**** RECORDED DATA

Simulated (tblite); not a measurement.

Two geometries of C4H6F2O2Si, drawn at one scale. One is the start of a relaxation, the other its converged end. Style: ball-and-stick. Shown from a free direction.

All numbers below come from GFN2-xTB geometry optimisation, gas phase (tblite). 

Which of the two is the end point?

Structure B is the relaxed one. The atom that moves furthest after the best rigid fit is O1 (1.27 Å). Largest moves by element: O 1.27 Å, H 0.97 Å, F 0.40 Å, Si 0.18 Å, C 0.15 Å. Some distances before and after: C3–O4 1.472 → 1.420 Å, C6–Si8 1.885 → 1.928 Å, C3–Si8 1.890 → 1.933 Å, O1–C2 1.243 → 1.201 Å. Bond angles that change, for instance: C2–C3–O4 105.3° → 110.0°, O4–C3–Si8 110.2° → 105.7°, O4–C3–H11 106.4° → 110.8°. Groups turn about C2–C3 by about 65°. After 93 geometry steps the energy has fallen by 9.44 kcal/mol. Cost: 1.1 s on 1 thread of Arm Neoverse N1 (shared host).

********

• **WORK TASK**: Please print out every record exactly as it is written.

• **TASK OUTPUT**:
Simulated (tblite); not a measurement.

Two geometries of C4H6F2O2Si, drawn at one scale. One is the start of a relaxation, the other its converged end. Style: ball-and-stick. Shown from a free direction.

All numbers below come from GFN2-xTB geometry optimisation, gas phase (tblite). 

Which of the two is the end point?

Structure B is the relaxed one. The atom that moves furthest after the best rigid fit is O1 (1.27 Å). Largest moves by element: O 1.27 Å, H 0.97 Å, F 0.40 Å, Si 0.18 Å, C 0.15 Å. Some distances before and after: C3–O4 1.472 → 1.420 Å, C6–Si8 1.885 → 1.928 Å, C3–Si8 1.890 → 1.933 Å, O1–C2 1.243 → 1.201 Å. Bond angles that change, for instance: C2–C3–O4 105.3° → 110.0°, O4–C3–Si8 110.2° → 105.7°, O4–C3–H11 106.4° → 110.8°. Groups turn about C2–C3 by about 65°. After 93 geometry steps the energy has fallen by 9.44 kcal/mol. Cost: 1.1 s on 1 thread of Arm Neoverse N1 (shared host).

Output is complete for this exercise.